WORK ITEM :: Verbatim, and with nothing else, reproduce the data below from its first line through the line containing "3.9843 | 5.7 |".

== DATA RECORDS ==

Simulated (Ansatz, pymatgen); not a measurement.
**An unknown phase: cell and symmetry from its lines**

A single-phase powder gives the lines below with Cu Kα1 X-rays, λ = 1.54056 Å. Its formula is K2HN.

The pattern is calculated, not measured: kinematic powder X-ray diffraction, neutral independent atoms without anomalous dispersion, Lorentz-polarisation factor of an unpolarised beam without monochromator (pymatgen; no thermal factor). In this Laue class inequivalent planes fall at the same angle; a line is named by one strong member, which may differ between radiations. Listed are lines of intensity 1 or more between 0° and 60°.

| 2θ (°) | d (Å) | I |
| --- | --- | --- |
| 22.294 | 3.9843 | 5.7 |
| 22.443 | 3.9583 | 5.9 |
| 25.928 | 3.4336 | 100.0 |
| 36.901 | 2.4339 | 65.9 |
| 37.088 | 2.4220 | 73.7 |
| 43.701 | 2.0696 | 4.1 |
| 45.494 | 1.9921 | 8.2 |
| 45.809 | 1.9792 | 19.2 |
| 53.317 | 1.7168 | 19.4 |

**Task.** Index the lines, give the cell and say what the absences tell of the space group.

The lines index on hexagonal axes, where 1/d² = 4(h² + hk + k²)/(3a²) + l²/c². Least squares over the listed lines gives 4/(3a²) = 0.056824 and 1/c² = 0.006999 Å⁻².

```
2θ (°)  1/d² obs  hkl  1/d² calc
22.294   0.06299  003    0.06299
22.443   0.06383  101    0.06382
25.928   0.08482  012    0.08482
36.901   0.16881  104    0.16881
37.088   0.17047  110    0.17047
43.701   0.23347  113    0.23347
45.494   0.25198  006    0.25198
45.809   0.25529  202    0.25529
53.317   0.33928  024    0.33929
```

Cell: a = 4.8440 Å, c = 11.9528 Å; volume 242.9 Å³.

===

WORKED SOLUTION ::
Simulated (Ansatz, pymatgen); not a measurement.
**An unknown phase: cell and symmetry from its lines**

A single-phase powder gives the lines below with Cu Kα1 X-rays, λ = 1.54056 Å. Its formula is K2HN.

The pattern is calculated, not measured: kinematic powder X-ray diffraction, neutral independent atoms without anomalous dispersion, Lorentz-polarisation factor of an unpolarised beam without monochromator (pymatgen; no thermal factor). In this Laue class inequivalent planes fall at the same angle; a line is named by one strong member, which may differ between radiations. Listed are lines of intensity 1 or more between 0° and 60°.

| 2θ (°) | d (Å) | I |
| --- | --- | --- |
| 22.294 | 3.9843 | 5.7 |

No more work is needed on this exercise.